*Given records*.
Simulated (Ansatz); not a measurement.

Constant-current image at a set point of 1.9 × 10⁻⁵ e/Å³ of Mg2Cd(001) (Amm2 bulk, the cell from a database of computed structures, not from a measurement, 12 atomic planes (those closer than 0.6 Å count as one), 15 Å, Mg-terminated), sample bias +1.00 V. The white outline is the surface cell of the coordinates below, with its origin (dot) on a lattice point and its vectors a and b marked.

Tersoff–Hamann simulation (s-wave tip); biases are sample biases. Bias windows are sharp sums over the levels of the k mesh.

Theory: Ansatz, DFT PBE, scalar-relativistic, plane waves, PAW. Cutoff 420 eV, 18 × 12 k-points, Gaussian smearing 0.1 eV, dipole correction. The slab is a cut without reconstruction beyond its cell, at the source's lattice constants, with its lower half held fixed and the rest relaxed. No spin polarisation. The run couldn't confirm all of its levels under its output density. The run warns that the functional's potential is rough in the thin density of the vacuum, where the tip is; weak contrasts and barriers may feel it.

*Work task*.
Reproduce the full set of records precisely.

*Written solution*.
Simulated (Ansatz); not a measurement.

Constant-current image at a set point of 1.9 × 10⁻⁵ e/Å³ of Mg2Cd(001) (Amm2 bulk, the cell from a database of computed structures, not from a measurement, 12 atomic planes (those closer than 0.6 Å count as one), 15 Å, Mg-terminated), sample bias +1.00 V. The white outline is the surface cell of the coordinates below, with its origin (dot) on a lattice point and its vectors a and b marked.

Tersoff–Hamann simulation (s-wave tip); biases are sample biases. Bias windows are sharp sums over the levels of the k mesh.

Theory: Ansatz, DFT PBE, scalar-relativistic, plane waves, PAW. Cutoff 420 eV, 18 × 12 k-points, Gaussian smearing 0.1 eV, dipole correction. The slab is a cut without reconstruction beyond its cell, at the source's lattice constants, with its lower half held fixed and the rest relaxed. No spin polarisation. The run couldn't confirm all of its levels under its output density. The run warns that the functional's potential is rough in the thin density of the vacuum, where the tip is; weak contrasts and barriers may feel it.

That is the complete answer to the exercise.